-- ASSIGNMENT --
The required output consists solely of the lines from the top of the listing through the line containing "The run is spin-polarised;", transcribed exactly.

-- DATA EXTRACTS --
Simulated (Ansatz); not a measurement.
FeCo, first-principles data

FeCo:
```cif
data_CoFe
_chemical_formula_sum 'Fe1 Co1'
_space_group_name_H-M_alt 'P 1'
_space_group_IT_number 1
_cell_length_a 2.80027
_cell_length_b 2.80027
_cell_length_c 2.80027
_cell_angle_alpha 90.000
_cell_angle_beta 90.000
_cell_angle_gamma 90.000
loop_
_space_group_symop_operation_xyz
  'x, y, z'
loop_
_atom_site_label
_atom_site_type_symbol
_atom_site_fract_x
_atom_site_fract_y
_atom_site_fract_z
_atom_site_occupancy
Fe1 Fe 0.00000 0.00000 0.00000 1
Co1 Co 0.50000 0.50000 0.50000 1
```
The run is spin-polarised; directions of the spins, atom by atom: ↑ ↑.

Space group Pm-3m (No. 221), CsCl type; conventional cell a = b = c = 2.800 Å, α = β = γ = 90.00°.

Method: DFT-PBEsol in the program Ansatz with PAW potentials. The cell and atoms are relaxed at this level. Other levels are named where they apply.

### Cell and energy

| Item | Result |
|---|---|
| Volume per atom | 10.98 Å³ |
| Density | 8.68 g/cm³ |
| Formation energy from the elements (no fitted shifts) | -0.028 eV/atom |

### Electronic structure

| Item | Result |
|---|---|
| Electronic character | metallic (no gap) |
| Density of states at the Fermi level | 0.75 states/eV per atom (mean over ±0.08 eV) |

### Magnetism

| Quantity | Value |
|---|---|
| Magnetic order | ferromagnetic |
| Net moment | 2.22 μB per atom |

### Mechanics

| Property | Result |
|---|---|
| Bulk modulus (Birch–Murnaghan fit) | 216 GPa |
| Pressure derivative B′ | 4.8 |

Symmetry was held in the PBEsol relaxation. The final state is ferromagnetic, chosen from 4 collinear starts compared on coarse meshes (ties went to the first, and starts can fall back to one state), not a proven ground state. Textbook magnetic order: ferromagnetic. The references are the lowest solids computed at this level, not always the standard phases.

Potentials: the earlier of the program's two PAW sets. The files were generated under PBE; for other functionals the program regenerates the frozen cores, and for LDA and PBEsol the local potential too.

-- YOUR RESPONSE --
Simulated (Ansatz); not a measurement.
FeCo, first-principles data

FeCo:
```cif
data_CoFe
_chemical_formula_sum 'Fe1 Co1'
_space_group_name_H-M_alt 'P 1'
_space_group_IT_number 1
_cell_length_a 2.80027
_cell_length_b 2.80027
_cell_length_c 2.80027
_cell_angle_alpha 90.000
_cell_angle_beta 90.000
_cell_angle_gamma 90.000
loop_
_space_group_symop_operation_xyz
  'x, y, z'
loop_
_atom_site_label
_atom_site_type_symbol
_atom_site_fract_x
_atom_site_fract_y
_atom_site_fract_z
_atom_site_occupancy
Fe1 Fe 0.00000 0.00000 0.00000 1
Co1 Co 0.50000 0.50000 0.50000 1
```
The run is spin-polarised; directions of the spins, atom by atom: ↑ ↑.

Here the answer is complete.